* **Information**:
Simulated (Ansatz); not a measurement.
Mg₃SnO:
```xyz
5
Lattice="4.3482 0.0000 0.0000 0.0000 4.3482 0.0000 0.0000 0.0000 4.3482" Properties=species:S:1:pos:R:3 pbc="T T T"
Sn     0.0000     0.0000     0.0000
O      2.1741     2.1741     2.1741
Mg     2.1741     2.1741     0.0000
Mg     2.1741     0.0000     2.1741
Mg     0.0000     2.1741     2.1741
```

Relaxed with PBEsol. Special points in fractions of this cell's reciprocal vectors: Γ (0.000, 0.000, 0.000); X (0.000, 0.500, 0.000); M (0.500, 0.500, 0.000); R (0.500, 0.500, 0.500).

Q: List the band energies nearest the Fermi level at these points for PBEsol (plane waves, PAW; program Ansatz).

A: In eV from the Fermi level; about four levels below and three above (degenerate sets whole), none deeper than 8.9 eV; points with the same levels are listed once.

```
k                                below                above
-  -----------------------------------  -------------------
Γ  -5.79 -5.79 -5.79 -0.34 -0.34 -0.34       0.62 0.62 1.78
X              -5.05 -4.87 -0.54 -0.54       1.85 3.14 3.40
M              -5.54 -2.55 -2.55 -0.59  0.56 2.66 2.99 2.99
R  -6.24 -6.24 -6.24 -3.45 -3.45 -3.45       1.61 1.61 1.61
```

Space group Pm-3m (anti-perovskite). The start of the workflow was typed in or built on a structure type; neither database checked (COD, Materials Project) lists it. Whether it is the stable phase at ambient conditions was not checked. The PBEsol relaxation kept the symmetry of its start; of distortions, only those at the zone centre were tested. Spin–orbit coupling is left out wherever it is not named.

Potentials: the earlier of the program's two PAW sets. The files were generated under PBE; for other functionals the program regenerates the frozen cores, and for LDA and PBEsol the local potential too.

* **Requirement**:
Please reproduce exactly the lines from the first one of the records above through the line containing "Relaxed with PBEsol.", both included, and nothing else.

* **Result**:
Simulated (Ansatz); not a measurement.
Mg₃SnO:
```xyz
5
Lattice="4.3482 0.0000 0.0000 0.0000 4.3482 0.0000 0.0000 0.0000 4.3482" Properties=species:S:1:pos:R:3 pbc="T T T"
Sn     0.0000     0.0000     0.0000
O      2.1741     2.1741     2.1741
Mg     2.1741     2.1741     0.0000
Mg     2.1741     0.0000     2.1741
Mg     0.0000     2.1741     2.1741
```

Relaxed with PBEsol. Special points in fractions of this cell's reciprocal vectors: Γ (0.000, 0.000, 0.000); X (0.000, 0.500, 0.000); M (0.500, 0.500, 0.000); R (0.500, 0.500, 0.500).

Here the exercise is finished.